= Information shown =
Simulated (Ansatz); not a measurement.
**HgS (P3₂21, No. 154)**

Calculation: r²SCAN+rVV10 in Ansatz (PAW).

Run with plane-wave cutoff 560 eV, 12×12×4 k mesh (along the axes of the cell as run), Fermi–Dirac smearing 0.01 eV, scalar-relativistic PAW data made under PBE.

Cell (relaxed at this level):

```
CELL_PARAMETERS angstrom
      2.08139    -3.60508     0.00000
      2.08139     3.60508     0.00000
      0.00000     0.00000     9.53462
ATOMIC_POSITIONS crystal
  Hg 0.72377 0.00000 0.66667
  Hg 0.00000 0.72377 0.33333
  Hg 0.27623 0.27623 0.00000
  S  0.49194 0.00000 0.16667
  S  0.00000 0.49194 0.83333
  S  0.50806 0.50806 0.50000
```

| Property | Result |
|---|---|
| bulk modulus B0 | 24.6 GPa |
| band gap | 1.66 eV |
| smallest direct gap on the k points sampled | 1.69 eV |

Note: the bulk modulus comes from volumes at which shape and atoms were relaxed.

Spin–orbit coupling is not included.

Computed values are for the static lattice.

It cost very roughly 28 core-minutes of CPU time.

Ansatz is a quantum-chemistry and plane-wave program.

= Assignment =
Give the records again, complete and exact.

= Answer section =
Simulated (Ansatz); not a measurement.
**HgS (P3₂21, No. 154)**

Calculation: r²SCAN+rVV10 in Ansatz (PAW).

Run with plane-wave cutoff 560 eV, 12×12×4 k mesh (along the axes of the cell as run), Fermi–Dirac smearing 0.01 eV, scalar-relativistic PAW data made under PBE.

Cell (relaxed at this level):

```
CELL_PARAMETERS angstrom
      2.08139    -3.60508     0.00000
      2.08139     3.60508     0.00000
      0.00000     0.00000     9.53462
ATOMIC_POSITIONS crystal
  Hg 0.72377 0.00000 0.66667
  Hg 0.00000 0.72377 0.33333
  Hg 0.27623 0.27623 0.00000
  S  0.49194 0.00000 0.16667
  S  0.00000 0.49194 0.83333
  S  0.50806 0.50806 0.50000
```

| Property | Result |
|---|---|
| bulk modulus B0 | 24.6 GPa |
| band gap | 1.66 eV |
| smallest direct gap on the k points sampled | 1.69 eV |

Note: the bulk modulus comes from volumes at which shape and atoms were relaxed.

Spin–orbit coupling is not included.

Computed values are for the static lattice.

It cost very roughly 28 core-minutes of CPU time.

Ansatz is a quantum-chemistry and plane-wave program.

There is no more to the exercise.